EXERCISE:
Starting at the top of the entries below, print each line exactly until the line with "- N–H (1.01" has been printed too.

EXTRACTED DATA:
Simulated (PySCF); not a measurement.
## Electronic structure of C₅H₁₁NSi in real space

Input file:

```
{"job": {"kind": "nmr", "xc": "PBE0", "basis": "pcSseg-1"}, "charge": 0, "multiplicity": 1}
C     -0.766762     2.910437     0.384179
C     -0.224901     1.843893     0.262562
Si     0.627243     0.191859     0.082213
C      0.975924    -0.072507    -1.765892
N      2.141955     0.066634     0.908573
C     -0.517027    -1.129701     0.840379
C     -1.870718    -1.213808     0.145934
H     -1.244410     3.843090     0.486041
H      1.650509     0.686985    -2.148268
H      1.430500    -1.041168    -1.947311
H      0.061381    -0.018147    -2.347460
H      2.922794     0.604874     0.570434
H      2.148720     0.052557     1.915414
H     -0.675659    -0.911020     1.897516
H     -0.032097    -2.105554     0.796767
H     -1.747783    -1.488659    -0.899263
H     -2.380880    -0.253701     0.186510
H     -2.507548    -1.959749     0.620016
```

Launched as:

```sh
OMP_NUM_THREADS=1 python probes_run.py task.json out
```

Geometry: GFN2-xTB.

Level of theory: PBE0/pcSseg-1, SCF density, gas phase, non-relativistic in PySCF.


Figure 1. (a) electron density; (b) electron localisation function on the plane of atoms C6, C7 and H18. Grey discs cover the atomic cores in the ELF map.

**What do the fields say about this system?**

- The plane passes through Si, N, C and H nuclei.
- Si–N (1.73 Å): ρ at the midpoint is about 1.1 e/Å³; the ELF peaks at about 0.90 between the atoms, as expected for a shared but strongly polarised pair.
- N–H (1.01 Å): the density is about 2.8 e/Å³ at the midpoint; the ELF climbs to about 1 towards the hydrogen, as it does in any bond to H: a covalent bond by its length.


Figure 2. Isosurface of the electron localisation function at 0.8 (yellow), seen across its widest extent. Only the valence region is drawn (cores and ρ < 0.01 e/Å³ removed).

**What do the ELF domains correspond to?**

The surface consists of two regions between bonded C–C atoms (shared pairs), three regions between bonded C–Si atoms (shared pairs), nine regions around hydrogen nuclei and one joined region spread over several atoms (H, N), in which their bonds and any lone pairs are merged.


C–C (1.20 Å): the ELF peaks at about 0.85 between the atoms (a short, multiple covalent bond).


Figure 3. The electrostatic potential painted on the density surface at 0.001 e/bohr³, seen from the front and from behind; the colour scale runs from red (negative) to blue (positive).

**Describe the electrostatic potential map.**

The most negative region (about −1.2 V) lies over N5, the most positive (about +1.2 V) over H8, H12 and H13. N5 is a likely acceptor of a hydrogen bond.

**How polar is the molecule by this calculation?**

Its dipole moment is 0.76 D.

EXERCISE SOLUTION:
Simulated (PySCF); not a measurement.
## Electronic structure of C₅H₁₁NSi in real space

Input file:

```
{"job": {"kind": "nmr", "xc": "PBE0", "basis": "pcSseg-1"}, "charge": 0, "multiplicity": 1}
C     -0.766762     2.910437     0.384179
C     -0.224901     1.843893     0.262562
Si     0.627243     0.191859     0.082213
C      0.975924    -0.072507    -1.765892
N      2.141955     0.066634     0.908573
C     -0.517027    -1.129701     0.840379
C     -1.870718    -1.213808     0.145934
H     -1.244410     3.843090     0.486041
H      1.650509     0.686985    -2.148268
H      1.430500    -1.041168    -1.947311
H      0.061381    -0.018147    -2.347460
H      2.922794     0.604874     0.570434
H      2.148720     0.052557     1.915414
H     -0.675659    -0.911020     1.897516
H     -0.032097    -2.105554     0.796767
H     -1.747783    -1.488659    -0.899263
H     -2.380880    -0.253701     0.186510
H     -2.507548    -1.959749     0.620016
```

Launched as:

```sh
OMP_NUM_THREADS=1 python probes_run.py task.json out
```

Geometry: GFN2-xTB.

Level of theory: PBE0/pcSseg-1, SCF density, gas phase, non-relativistic in PySCF.


Figure 1. (a) electron density; (b) electron localisation function on the plane of atoms C6, C7 and H18. Grey discs cover the atomic cores in the ELF map.

**What do the fields say about this system?**

- The plane passes through Si, N, C and H nuclei.
- Si–N (1.73 Å): ρ at the midpoint is about 1.1 e/Å³; the ELF peaks at about 0.90 between the atoms, as expected for a shared but strongly polarised pair.
- N–H (1.01 Å): the density is about 2.8 e/Å³ at the midpoint; the ELF climbs to about 1 towards the hydrogen, as it does in any bond to H: a covalent bond by its length.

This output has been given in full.